** GIVEN ENTRIES follows **

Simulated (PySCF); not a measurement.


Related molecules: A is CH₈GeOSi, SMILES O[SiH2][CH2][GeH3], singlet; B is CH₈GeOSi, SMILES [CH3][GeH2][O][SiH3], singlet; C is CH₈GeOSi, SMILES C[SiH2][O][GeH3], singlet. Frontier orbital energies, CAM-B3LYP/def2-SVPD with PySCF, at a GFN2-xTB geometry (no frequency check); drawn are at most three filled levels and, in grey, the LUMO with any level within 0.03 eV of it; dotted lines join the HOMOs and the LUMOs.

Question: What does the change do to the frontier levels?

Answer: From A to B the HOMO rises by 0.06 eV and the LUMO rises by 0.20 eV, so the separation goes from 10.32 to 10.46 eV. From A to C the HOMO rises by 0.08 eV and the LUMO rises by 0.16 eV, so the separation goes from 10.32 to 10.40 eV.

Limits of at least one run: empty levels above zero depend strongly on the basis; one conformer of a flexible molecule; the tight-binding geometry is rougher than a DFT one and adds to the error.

** End of GIVEN ENTRIES **

Retype the entries one by one, exactly.

**REPLY:**
Simulated (PySCF); not a measurement.


Related molecules: A is CH₈GeOSi, SMILES O[SiH2][CH2][GeH3], singlet; B is CH₈GeOSi, SMILES [CH3][GeH2][O][SiH3], singlet; C is CH₈GeOSi, SMILES C[SiH2][O][GeH3], singlet. Frontier orbital energies, CAM-B3LYP/def2-SVPD with PySCF, at a GFN2-xTB geometry (no frequency check); drawn are at most three filled levels and, in grey, the LUMO with any level within 0.03 eV of it; dotted lines join the HOMOs and the LUMOs.

Question: What does the change do to the frontier levels?

Answer: From A to B the HOMO rises by 0.06 eV and the LUMO rises by 0.20 eV, so the separation goes from 10.32 to 10.46 eV. From A to C the HOMO rises by 0.08 eV and the LUMO rises by 0.16 eV, so the separation goes from 10.32 to 10.40 eV.

Limits of at least one run: empty levels above zero depend strongly on the basis; one conformer of a flexible molecule; the tight-binding geometry is rougher than a DFT one and adds to the error.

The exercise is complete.